━━━━━━━━━━━━━━━━

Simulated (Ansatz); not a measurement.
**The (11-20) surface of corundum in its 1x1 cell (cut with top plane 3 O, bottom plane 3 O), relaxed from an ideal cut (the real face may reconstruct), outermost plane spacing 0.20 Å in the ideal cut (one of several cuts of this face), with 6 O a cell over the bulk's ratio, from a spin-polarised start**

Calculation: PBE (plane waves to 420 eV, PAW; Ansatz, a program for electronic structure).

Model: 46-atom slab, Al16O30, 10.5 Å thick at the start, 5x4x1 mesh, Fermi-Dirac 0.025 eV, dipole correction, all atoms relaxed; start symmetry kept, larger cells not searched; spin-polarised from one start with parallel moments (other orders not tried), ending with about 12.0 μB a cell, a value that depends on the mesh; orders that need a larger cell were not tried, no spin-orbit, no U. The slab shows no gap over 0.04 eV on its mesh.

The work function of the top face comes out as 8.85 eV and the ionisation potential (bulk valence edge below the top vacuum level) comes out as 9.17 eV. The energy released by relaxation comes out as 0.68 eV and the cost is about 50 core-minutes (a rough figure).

━━━━━━━━━━━━━━━━

§ **Assignment**: Word for word, output the lines of the data from its first line through the line where "Model: 46-atom slab, Al16O30, 10.5" appears, and stop there.

§ **Answer section**:
Simulated (Ansatz); not a measurement.
**The (11-20) surface of corundum in its 1x1 cell (cut with top plane 3 O, bottom plane 3 O), relaxed from an ideal cut (the real face may reconstruct), outermost plane spacing 0.20 Å in the ideal cut (one of several cuts of this face), with 6 O a cell over the bulk's ratio, from a spin-polarised start**

Calculation: PBE (plane waves to 420 eV, PAW; Ansatz, a program for electronic structure).

Model: 46-atom slab, Al16O30, 10.5 Å thick at the start, 5x4x1 mesh, Fermi-Dirac 0.025 eV, dipole correction, all atoms relaxed; start symmetry kept, larger cells not searched; spin-polarised from one start with parallel moments (other orders not tried), ending with about 12.0 μB a cell, a value that depends on the mesh; orders that need a larger cell were not tried, no spin-orbit, no U. The slab shows no gap over 0.04 eV on its mesh.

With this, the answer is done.